**DATASET CONTENT**
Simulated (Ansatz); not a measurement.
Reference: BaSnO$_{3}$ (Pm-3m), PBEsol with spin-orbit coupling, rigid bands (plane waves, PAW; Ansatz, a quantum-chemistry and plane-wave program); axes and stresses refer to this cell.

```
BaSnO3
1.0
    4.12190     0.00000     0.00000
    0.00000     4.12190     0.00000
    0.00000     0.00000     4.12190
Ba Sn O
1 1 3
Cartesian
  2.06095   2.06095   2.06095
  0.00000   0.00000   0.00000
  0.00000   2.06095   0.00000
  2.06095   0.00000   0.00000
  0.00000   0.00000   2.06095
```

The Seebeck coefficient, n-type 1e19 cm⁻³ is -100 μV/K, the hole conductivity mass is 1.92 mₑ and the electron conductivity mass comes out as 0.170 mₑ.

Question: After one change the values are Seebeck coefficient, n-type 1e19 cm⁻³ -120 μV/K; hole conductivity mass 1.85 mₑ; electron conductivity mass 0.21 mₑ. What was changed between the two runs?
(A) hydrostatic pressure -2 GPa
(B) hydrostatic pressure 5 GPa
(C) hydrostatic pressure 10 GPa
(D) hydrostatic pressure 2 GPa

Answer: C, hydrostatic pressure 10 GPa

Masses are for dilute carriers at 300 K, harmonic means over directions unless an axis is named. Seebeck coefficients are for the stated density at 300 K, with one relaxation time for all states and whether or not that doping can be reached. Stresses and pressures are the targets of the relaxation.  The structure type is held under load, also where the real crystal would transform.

**ACTIVITY**
What this exercise asks for is the data above, retyped exactly.

**YOUR SOLUTION**
Simulated (Ansatz); not a measurement.
Reference: BaSnO$_{3}$ (Pm-3m), PBEsol with spin-orbit coupling, rigid bands (plane waves, PAW; Ansatz, a quantum-chemistry and plane-wave program); axes and stresses refer to this cell.

```
BaSnO3
1.0
    4.12190     0.00000     0.00000
    0.00000     4.12190     0.00000
    0.00000     0.00000     4.12190
Ba Sn O
1 1 3
Cartesian
  2.06095   2.06095   2.06095
  0.00000   0.00000   0.00000
  0.00000   2.06095   0.00000
  2.06095   0.00000   0.00000
  0.00000   0.00000   2.06095
```

The Seebeck coefficient, n-type 1e19 cm⁻³ is -100 μV/K, the hole conductivity mass is 1.92 mₑ and the electron conductivity mass comes out as 0.170 mₑ.

Question: After one change the values are Seebeck coefficient, n-type 1e19 cm⁻³ -120 μV/K; hole conductivity mass 1.85 mₑ; electron conductivity mass 0.21 mₑ. What was changed between the two runs?
(A) hydrostatic pressure -2 GPa
(B) hydrostatic pressure 5 GPa
(C) hydrostatic pressure 10 GPa
(D) hydrostatic pressure 2 GPa

Answer: C, hydrostatic pressure 10 GPa

Masses are for dilute carriers at 300 K, harmonic means over directions unless an axis is named. Seebeck coefficients are for the stated density at 300 K, with one relaxation time for all states and whether or not that doping can be reached. Stresses and pressures are the targets of the relaxation.  The structure type is held under load, also where the real crystal would transform.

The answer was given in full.